▸ **DATA UNDER STUDY**:
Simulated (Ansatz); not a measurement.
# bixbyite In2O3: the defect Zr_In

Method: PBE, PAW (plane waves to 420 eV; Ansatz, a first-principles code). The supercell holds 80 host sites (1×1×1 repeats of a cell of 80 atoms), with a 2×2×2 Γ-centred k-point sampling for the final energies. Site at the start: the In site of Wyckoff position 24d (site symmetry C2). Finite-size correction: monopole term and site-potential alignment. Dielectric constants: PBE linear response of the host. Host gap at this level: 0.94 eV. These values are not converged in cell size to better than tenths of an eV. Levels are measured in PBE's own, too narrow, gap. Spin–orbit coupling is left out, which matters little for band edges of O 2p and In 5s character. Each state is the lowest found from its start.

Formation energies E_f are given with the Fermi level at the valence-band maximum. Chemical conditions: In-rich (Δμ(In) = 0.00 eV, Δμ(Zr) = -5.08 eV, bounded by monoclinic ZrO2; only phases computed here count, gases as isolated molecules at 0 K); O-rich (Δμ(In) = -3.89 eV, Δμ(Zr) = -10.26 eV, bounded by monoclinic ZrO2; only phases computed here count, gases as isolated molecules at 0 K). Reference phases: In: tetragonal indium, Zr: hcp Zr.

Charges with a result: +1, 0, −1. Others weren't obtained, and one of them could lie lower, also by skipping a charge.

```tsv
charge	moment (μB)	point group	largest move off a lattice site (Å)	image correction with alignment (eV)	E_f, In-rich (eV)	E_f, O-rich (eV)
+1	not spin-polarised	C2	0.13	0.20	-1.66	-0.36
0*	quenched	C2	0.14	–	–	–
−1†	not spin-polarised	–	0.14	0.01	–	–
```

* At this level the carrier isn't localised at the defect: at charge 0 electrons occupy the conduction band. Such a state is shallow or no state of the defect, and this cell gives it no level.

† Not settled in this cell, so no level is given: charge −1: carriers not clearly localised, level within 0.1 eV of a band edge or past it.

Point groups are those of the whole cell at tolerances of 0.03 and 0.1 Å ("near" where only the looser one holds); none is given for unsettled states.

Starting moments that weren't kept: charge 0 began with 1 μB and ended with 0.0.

▸ **EXERCISE**: Lines from the top of the data above through the line containing "Method: PBE, PAW" must be repeated exactly. All other lines stay out.

▸ **TASK RESULT**:
Simulated (Ansatz); not a measurement.
# bixbyite In2O3: the defect Zr_In

Method: PBE, PAW (plane waves to 420 eV; Ansatz, a first-principles code). The supercell holds 80 host sites (1×1×1 repeats of a cell of 80 atoms), with a 2×2×2 Γ-centred k-point sampling for the final energies. Site at the start: the In site of Wyckoff position 24d (site symmetry C2). Finite-size correction: monopole term and site-potential alignment. Dielectric constants: PBE linear response of the host. Host gap at this level: 0.94 eV. These values are not converged in cell size to better than tenths of an eV. Levels are measured in PBE's own, too narrow, gap. Spin–orbit coupling is left out, which matters little for band edges of O 2p and In 5s character. Each state is the lowest found from its start.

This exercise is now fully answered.